Supplied material
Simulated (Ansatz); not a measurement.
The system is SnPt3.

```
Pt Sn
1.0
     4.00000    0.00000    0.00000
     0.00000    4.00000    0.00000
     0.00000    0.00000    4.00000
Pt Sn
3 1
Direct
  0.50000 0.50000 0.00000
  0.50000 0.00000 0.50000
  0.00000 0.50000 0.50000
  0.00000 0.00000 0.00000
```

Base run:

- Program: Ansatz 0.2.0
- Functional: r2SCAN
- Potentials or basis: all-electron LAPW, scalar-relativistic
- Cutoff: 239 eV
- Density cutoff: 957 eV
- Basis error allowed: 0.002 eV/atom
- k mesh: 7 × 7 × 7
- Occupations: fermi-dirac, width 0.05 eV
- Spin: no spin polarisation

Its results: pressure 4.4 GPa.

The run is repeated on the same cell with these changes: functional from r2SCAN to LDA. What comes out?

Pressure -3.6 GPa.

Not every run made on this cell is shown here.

Activity
Reproduce the data in its entirety. Keep every character unchanged.

Response box
Simulated (Ansatz); not a measurement.
The system is SnPt3.

```
Pt Sn
1.0
     4.00000    0.00000    0.00000
     0.00000    4.00000    0.00000
     0.00000    0.00000    4.00000
Pt Sn
3 1
Direct
  0.50000 0.50000 0.00000
  0.50000 0.00000 0.50000
  0.00000 0.50000 0.50000
  0.00000 0.00000 0.00000
```

Base run:

- Program: Ansatz 0.2.0
- Functional: r2SCAN
- Potentials or basis: all-electron LAPW, scalar-relativistic
- Cutoff: 239 eV
- Density cutoff: 957 eV
- Basis error allowed: 0.002 eV/atom
- k mesh: 7 × 7 × 7
- Occupations: fermi-dirac, width 0.05 eV
- Spin: no spin polarisation

Its results: pressure 4.4 GPa.

The run is repeated on the same cell with these changes: functional from r2SCAN to LDA. What comes out?

Pressure -3.6 GPa.

Not every run made on this cell is shown here.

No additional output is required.